Start of Block
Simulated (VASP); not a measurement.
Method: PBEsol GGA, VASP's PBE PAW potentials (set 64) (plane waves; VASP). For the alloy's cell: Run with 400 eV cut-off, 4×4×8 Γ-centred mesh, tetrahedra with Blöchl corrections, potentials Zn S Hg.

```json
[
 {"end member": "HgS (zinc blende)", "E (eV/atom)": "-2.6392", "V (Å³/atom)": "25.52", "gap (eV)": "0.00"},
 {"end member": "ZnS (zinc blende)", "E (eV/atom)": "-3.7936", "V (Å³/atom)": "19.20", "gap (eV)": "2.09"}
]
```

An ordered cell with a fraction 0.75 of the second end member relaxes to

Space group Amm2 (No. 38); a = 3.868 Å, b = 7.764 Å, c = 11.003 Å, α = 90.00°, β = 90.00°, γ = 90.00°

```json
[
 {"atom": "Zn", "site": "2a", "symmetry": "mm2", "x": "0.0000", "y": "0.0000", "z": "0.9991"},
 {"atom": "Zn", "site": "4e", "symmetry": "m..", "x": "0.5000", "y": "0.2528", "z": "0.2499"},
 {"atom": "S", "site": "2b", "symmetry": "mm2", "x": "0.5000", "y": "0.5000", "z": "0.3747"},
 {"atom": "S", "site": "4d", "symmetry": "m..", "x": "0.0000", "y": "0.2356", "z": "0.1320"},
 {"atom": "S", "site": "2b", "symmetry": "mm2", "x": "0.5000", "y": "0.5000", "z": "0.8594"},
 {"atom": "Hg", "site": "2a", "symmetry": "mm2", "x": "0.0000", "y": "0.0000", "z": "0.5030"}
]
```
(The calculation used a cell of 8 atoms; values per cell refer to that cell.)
End of Block

Print every entry exactly.

--- Solution ---
Simulated (VASP); not a measurement.
Method: PBEsol GGA, VASP's PBE PAW potentials (set 64) (plane waves; VASP). For the alloy's cell: Run with 400 eV cut-off, 4×4×8 Γ-centred mesh, tetrahedra with Blöchl corrections, potentials Zn S Hg.

```json
[
 {"end member": "HgS (zinc blende)", "E (eV/atom)": "-2.6392", "V (Å³/atom)": "25.52", "gap (eV)": "0.00"},
 {"end member": "ZnS (zinc blende)", "E (eV/atom)": "-3.7936", "V (Å³/atom)": "19.20", "gap (eV)": "2.09"}
]
```

An ordered cell with a fraction 0.75 of the second end member relaxes to

Space group Amm2 (No. 38); a = 3.868 Å, b = 7.764 Å, c = 11.003 Å, α = 90.00°, β = 90.00°, γ = 90.00°

```json
[
 {"atom": "Zn", "site": "2a", "symmetry": "mm2", "x": "0.0000", "y": "0.0000", "z": "0.9991"},
 {"atom": "Zn", "site": "4e", "symmetry": "m..", "x": "0.5000", "y": "0.2528", "z": "0.2499"},
 {"atom": "S", "site": "2b", "symmetry": "mm2", "x": "0.5000", "y": "0.5000", "z": "0.3747"},
 {"atom": "S", "site": "4d", "symmetry": "m..", "x": "0.0000", "y": "0.2356", "z": "0.1320"},
 {"atom": "S", "site": "2b", "symmetry": "mm2", "x": "0.5000", "y": "0.5000", "z": "0.8594"},
 {"atom": "Hg", "site": "2a", "symmetry": "mm2", "x": "0.0000", "y": "0.0000", "z": "0.5030"}
]
```
(The calculation used a cell of 8 atoms; values per cell refer to that cell.)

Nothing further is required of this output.